■ Requirement
Write out again only the lines that run from the start of the entries to the line containing "Answer: A. The", both included.

■ Dataset entries
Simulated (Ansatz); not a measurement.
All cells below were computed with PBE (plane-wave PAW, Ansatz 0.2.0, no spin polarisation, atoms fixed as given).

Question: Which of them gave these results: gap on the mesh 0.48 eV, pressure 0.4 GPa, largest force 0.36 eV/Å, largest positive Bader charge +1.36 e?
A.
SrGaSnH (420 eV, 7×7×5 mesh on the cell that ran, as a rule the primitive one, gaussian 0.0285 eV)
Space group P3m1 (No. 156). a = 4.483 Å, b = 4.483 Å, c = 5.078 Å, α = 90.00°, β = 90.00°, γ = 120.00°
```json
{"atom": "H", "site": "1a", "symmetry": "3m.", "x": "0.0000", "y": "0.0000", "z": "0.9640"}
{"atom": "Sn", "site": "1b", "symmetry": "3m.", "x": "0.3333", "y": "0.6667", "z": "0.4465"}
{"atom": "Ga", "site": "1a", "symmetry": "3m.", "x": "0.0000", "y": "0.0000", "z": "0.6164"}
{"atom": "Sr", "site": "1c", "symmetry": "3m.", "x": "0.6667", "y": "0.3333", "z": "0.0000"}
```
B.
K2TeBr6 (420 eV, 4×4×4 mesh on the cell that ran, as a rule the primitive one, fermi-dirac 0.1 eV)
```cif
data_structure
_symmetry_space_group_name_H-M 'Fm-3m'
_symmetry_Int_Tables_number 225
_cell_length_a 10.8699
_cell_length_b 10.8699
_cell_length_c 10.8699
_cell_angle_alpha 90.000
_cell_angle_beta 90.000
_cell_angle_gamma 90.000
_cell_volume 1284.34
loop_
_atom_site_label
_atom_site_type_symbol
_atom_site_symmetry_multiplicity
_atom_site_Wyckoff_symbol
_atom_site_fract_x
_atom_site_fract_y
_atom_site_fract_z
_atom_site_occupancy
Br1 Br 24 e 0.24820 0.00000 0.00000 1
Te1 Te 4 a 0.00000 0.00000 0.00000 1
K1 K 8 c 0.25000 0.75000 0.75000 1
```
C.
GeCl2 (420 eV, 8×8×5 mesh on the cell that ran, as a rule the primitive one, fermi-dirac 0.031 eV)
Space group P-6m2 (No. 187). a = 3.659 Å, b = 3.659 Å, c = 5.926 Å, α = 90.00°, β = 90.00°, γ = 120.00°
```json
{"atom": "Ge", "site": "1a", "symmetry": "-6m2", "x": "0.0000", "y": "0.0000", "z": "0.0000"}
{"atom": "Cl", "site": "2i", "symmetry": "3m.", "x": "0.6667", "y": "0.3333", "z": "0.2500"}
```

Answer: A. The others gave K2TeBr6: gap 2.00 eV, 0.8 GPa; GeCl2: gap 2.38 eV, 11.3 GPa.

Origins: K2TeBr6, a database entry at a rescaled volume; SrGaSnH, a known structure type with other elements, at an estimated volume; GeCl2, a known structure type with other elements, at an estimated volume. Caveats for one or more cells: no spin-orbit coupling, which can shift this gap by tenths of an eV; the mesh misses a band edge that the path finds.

■ Your solution
Simulated (Ansatz); not a measurement.
All cells below were computed with PBE (plane-wave PAW, Ansatz 0.2.0, no spin polarisation, atoms fixed as given).

Question: Which of them gave these results: gap on the mesh 0.48 eV, pressure 0.4 GPa, largest force 0.36 eV/Å, largest positive Bader charge +1.36 e?
A.
SrGaSnH (420 eV, 7×7×5 mesh on the cell that ran, as a rule the primitive one, gaussian 0.0285 eV)
Space group P3m1 (No. 156). a = 4.483 Å, b = 4.483 Å, c = 5.078 Å, α = 90.00°, β = 90.00°, γ = 120.00°
```json
{"atom": "H", "site": "1a", "symmetry": "3m.", "x": "0.0000", "y": "0.0000", "z": "0.9640"}
{"atom": "Sn", "site": "1b", "symmetry": "3m.", "x": "0.3333", "y": "0.6667", "z": "0.4465"}
{"atom": "Ga", "site": "1a", "symmetry": "3m.", "x": "0.0000", "y": "0.0000", "z": "0.6164"}
{"atom": "Sr", "site": "1c", "symmetry": "3m.", "x": "0.6667", "y": "0.3333", "z": "0.0000"}
```
B.
K2TeBr6 (420 eV, 4×4×4 mesh on the cell that ran, as a rule the primitive one, fermi-dirac 0.1 eV)
```cif
data_structure
_symmetry_space_group_name_H-M 'Fm-3m'
_symmetry_Int_Tables_number 225
_cell_length_a 10.8699
_cell_length_b 10.8699
_cell_length_c 10.8699
_cell_angle_alpha 90.000
_cell_angle_beta 90.000
_cell_angle_gamma 90.000
_cell_volume 1284.34
loop_
_atom_site_label
_atom_site_type_symbol
_atom_site_symmetry_multiplicity
_atom_site_Wyckoff_symbol
_atom_site_fract_x
_atom_site_fract_y
_atom_site_fract_z
_atom_site_occupancy
Br1 Br 24 e 0.24820 0.00000 0.00000 1
Te1 Te 4 a 0.00000 0.00000 0.00000 1
K1 K 8 c 0.25000 0.75000 0.75000 1
```
C.
GeCl2 (420 eV, 8×8×5 mesh on the cell that ran, as a rule the primitive one, fermi-dirac 0.031 eV)
Space group P-6m2 (No. 187). a = 3.659 Å, b = 3.659 Å, c = 5.926 Å, α = 90.00°, β = 90.00°, γ = 120.00°
```json
{"atom": "Ge", "site": "1a", "symmetry": "-6m2", "x": "0.0000", "y": "0.0000", "z": "0.0000"}
{"atom": "Cl", "site": "2i", "symmetry": "3m.", "x": "0.6667", "y": "0.3333", "z": "0.2500"}
```

Answer: A. The others gave K2TeBr6: gap 2.00 eV, 0.8 GPa; GeCl2: gap 2.38 eV, 11.3 GPa.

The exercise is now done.